Work task ▸ Copy out, exactly, the first line of the entries below and every line after it through the one containing "Within 2 eV".

Stored data ▸
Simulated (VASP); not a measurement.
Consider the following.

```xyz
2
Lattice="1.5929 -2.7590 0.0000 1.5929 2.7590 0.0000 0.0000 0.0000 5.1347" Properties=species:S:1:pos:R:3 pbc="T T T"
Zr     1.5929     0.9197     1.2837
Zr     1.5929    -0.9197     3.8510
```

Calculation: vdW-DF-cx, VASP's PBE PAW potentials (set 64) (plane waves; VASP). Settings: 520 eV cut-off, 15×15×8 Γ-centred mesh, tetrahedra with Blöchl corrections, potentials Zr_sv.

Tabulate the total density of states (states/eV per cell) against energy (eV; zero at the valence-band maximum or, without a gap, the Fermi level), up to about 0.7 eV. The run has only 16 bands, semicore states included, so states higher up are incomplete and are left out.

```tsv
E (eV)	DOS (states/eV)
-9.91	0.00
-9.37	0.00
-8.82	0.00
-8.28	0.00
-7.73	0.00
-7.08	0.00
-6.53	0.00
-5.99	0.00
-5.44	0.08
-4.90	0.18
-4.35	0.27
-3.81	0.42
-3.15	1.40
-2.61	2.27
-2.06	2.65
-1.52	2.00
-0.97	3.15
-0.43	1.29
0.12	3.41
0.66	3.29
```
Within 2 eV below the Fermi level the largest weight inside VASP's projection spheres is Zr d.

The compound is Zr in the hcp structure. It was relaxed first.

Answer area ▸
Simulated (VASP); not a measurement.
Consider the following.

```xyz
2
Lattice="1.5929 -2.7590 0.0000 1.5929 2.7590 0.0000 0.0000 0.0000 5.1347" Properties=species:S:1:pos:R:3 pbc="T T T"
Zr     1.5929     0.9197     1.2837
Zr     1.5929    -0.9197     3.8510
```

Calculation: vdW-DF-cx, VASP's PBE PAW potentials (set 64) (plane waves; VASP). Settings: 520 eV cut-off, 15×15×8 Γ-centred mesh, tetrahedra with Blöchl corrections, potentials Zr_sv.

Tabulate the total density of states (states/eV per cell) against energy (eV; zero at the valence-band maximum or, without a gap, the Fermi level), up to about 0.7 eV. The run has only 16 bands, semicore states included, so states higher up are incomplete and are left out.

```tsv
E (eV)	DOS (states/eV)
-9.91	0.00
-9.37	0.00
-8.82	0.00
-8.28	0.00
-7.73	0.00
-7.08	0.00
-6.53	0.00
-5.99	0.00
-5.44	0.08
-4.90	0.18
-4.35	0.27
-3.81	0.42
-3.15	1.40
-2.61	2.27
-2.06	2.65
-1.52	2.00
-0.97	3.15
-0.43	1.29
0.12	3.41
0.66	3.29
```
Within 2 eV below the Fermi level the largest weight inside VASP's projection spheres is Zr d.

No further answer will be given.